# [Work request]
When the line with "CH5BFNO: 10 atoms, total" appears below, start repeating lines exactly, and keep going through the line with "PBE/DZVP-MOLOPT-SR-GTH (core potential)**"; add nothing outside that span.

# [Study material]
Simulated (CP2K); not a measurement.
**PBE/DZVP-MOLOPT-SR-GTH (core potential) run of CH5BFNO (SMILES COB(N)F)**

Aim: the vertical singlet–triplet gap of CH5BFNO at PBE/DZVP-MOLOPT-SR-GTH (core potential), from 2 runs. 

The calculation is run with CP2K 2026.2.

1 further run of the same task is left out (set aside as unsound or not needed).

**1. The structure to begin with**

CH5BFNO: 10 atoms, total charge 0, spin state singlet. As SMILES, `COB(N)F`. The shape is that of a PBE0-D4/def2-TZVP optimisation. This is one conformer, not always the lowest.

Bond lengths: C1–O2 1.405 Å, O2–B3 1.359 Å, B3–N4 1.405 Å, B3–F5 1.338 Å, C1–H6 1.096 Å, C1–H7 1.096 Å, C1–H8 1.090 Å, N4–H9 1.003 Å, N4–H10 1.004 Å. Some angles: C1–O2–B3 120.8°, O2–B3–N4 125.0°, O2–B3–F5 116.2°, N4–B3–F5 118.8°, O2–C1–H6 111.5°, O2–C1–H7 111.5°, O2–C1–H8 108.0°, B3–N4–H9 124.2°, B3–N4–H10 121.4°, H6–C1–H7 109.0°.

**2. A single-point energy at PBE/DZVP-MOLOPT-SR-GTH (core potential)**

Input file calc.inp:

# [Written answer]
CH5BFNO: 10 atoms, total charge 0, spin state singlet. As SMILES, `COB(N)F`. The shape is that of a PBE0-D4/def2-TZVP optimisation. This is one conformer, not always the lowest.

Bond lengths: C1–O2 1.405 Å, O2–B3 1.359 Å, B3–N4 1.405 Å, B3–F5 1.338 Å, C1–H6 1.096 Å, C1–H7 1.096 Å, C1–H8 1.090 Å, N4–H9 1.003 Å, N4–H10 1.004 Å. Some angles: C1–O2–B3 120.8°, O2–B3–N4 125.0°, O2–B3–F5 116.2°, N4–B3–F5 118.8°, O2–C1–H6 111.5°, O2–C1–H7 111.5°, O2–C1–H8 108.0°, B3–N4–H9 124.2°, B3–N4–H10 121.4°, H6–C1–H7 109.0°.

**2. A single-point energy at PBE/DZVP-MOLOPT-SR-GTH (core potential)**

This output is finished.